^^^^^^^^

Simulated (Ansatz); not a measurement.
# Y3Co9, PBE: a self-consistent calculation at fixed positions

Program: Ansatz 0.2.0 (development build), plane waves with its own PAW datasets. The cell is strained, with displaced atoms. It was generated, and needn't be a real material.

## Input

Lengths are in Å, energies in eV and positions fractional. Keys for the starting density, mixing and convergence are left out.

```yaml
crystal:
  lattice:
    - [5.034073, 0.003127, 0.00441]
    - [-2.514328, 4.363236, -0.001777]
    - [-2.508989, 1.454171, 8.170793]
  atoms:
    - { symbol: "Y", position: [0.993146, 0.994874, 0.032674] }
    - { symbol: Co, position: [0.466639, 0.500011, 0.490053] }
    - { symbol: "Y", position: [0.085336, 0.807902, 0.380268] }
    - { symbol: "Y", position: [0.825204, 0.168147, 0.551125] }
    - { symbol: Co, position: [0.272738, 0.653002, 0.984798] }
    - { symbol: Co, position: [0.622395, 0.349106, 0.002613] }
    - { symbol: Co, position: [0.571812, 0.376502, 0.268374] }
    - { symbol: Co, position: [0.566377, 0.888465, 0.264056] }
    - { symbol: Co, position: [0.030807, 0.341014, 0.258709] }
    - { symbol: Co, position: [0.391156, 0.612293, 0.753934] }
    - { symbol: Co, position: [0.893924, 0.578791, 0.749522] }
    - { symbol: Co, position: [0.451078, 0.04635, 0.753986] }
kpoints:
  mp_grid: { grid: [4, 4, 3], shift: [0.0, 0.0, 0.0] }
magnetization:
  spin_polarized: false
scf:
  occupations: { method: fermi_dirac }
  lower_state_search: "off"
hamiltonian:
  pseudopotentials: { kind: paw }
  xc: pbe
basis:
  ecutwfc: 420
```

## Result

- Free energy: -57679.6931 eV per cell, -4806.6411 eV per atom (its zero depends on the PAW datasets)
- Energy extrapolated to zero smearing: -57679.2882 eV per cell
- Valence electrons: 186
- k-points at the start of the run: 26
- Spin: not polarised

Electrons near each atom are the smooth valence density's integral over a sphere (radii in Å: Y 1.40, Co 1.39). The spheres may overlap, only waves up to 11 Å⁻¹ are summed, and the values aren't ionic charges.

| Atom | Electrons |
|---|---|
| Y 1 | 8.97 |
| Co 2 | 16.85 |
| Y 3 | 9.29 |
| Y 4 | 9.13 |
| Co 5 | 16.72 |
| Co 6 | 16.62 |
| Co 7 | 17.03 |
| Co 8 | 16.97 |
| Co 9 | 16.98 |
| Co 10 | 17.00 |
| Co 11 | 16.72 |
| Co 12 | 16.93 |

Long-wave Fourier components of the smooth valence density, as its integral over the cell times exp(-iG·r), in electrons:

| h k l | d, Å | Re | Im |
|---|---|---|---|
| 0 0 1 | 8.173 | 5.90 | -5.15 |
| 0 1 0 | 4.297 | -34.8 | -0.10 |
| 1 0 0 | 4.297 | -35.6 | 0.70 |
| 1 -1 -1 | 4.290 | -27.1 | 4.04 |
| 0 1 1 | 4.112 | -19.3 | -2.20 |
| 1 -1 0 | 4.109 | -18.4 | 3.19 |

^^^^^^^^

# WORK INSTRUCTION
Start at the first line of the entries and stop at the line that contains "- Spin: not polarised". Repeat every line in that span exactly, and nothing beyond it.

# REPLY
Simulated (Ansatz); not a measurement.
# Y3Co9, PBE: a self-consistent calculation at fixed positions

Program: Ansatz 0.2.0 (development build), plane waves with its own PAW datasets. The cell is strained, with displaced atoms. It was generated, and needn't be a real material.

## Input

Lengths are in Å, energies in eV and positions fractional. Keys for the starting density, mixing and convergence are left out.

```yaml
crystal:
  lattice:
    - [5.034073, 0.003127, 0.00441]
    - [-2.514328, 4.363236, -0.001777]
    - [-2.508989, 1.454171, 8.170793]
  atoms:
    - { symbol: "Y", position: [0.993146, 0.994874, 0.032674] }
    - { symbol: Co, position: [0.466639, 0.500011, 0.490053] }
    - { symbol: "Y", position: [0.085336, 0.807902, 0.380268] }
    - { symbol: "Y", position: [0.825204, 0.168147, 0.551125] }
    - { symbol: Co, position: [0.272738, 0.653002, 0.984798] }
    - { symbol: Co, position: [0.622395, 0.349106, 0.002613] }
    - { symbol: Co, position: [0.571812, 0.376502, 0.268374] }
    - { symbol: Co, position: [0.566377, 0.888465, 0.264056] }
    - { symbol: Co, position: [0.030807, 0.341014, 0.258709] }
    - { symbol: Co, position: [0.391156, 0.612293, 0.753934] }
    - { symbol: Co, position: [0.893924, 0.578791, 0.749522] }
    - { symbol: Co, position: [0.451078, 0.04635, 0.753986] }
kpoints:
  mp_grid: { grid: [4, 4, 3], shift: [0.0, 0.0, 0.0] }
magnetization:
  spin_polarized: false
scf:
  occupations: { method: fermi_dirac }
  lower_state_search: "off"
hamiltonian:
  pseudopotentials: { kind: paw }
  xc: pbe
basis:
  ecutwfc: 420
```

## Result

- Free energy: -57679.6931 eV per cell, -4806.6411 eV per atom (its zero depends on the PAW datasets)
- Energy extrapolated to zero smearing: -57679.2882 eV per cell
- Valence electrons: 186
- k-points at the start of the run: 26
- Spin: not polarised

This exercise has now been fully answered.